ASSIGNMENT
Would you reproduce exactly the lines below from the one holding "One change: A, CH₆SSi₂" through the one holding "Answer: PBE: the", inclusive, and no others?

SOURCE MATERIAL START

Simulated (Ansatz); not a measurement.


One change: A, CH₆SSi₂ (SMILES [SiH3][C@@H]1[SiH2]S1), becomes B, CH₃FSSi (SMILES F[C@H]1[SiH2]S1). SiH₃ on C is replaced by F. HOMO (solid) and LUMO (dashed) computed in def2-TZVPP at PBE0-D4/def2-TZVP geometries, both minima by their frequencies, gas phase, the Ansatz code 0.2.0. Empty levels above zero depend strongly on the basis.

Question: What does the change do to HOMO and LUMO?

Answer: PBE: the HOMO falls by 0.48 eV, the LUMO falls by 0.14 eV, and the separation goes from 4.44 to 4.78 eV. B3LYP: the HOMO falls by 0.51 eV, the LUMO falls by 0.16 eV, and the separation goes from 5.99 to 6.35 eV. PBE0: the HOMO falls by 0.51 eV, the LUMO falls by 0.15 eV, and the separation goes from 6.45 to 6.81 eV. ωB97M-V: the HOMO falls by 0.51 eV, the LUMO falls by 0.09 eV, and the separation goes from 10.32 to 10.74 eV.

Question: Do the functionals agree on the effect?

SOURCE MATERIAL END

YOUR SOLUTION
One change: A, CH₆SSi₂ (SMILES [SiH3][C@@H]1[SiH2]S1), becomes B, CH₃FSSi (SMILES F[C@H]1[SiH2]S1). SiH₃ on C is replaced by F. HOMO (solid) and LUMO (dashed) computed in def2-TZVPP at PBE0-D4/def2-TZVP geometries, both minima by their frequencies, gas phase, the Ansatz code 0.2.0. Empty levels above zero depend strongly on the basis.

Question: What does the change do to HOMO and LUMO?

Answer: PBE: the HOMO falls by 0.48 eV, the LUMO falls by 0.14 eV, and the separation goes from 4.44 to 4.78 eV. B3LYP: the HOMO falls by 0.51 eV, the LUMO falls by 0.16 eV, and the separation goes from 5.99 to 6.35 eV. PBE0: the HOMO falls by 0.51 eV, the LUMO falls by 0.15 eV, and the separation goes from 6.45 to 6.81 eV. ωB97M-V: the HOMO falls by 0.51 eV, the LUMO falls by 0.09 eV, and the separation goes from 10.32 to 10.74 eV.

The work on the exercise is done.